◆ Requirement
Extract the complete listing and output it unchanged.

◆ Given data
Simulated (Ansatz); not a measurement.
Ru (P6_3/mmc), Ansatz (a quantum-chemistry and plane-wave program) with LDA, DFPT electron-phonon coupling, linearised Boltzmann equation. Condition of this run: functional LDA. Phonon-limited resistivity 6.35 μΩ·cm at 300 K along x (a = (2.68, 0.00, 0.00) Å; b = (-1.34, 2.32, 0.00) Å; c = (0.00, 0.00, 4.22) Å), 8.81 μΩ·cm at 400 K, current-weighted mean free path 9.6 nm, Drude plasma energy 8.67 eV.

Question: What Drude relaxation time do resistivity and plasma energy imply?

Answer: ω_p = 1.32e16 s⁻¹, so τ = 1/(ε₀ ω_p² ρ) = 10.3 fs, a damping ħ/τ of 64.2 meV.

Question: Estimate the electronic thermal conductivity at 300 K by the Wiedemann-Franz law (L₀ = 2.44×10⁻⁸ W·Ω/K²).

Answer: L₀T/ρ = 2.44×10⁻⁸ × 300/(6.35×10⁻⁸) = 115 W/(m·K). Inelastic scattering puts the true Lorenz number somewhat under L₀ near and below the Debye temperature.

◆ Response area
Simulated (Ansatz); not a measurement.
Ru (P6_3/mmc), Ansatz (a quantum-chemistry and plane-wave program) with LDA, DFPT electron-phonon coupling, linearised Boltzmann equation. Condition of this run: functional LDA. Phonon-limited resistivity 6.35 μΩ·cm at 300 K along x (a = (2.68, 0.00, 0.00) Å; b = (-1.34, 2.32, 0.00) Å; c = (0.00, 0.00, 4.22) Å), 8.81 μΩ·cm at 400 K, current-weighted mean free path 9.6 nm, Drude plasma energy 8.67 eV.

Question: What Drude relaxation time do resistivity and plasma energy imply?

Answer: ω_p = 1.32e16 s⁻¹, so τ = 1/(ε₀ ω_p² ρ) = 10.3 fs, a damping ħ/τ of 64.2 meV.

Question: Estimate the electronic thermal conductivity at 300 K by the Wiedemann-Franz law (L₀ = 2.44×10⁻⁸ W·Ω/K²).

Answer: L₀T/ρ = 2.44×10⁻⁸ × 300/(6.35×10⁻⁸) = 115 W/(m·K). Inelastic scattering puts the true Lorenz number somewhat under L₀ near and below the Debye temperature.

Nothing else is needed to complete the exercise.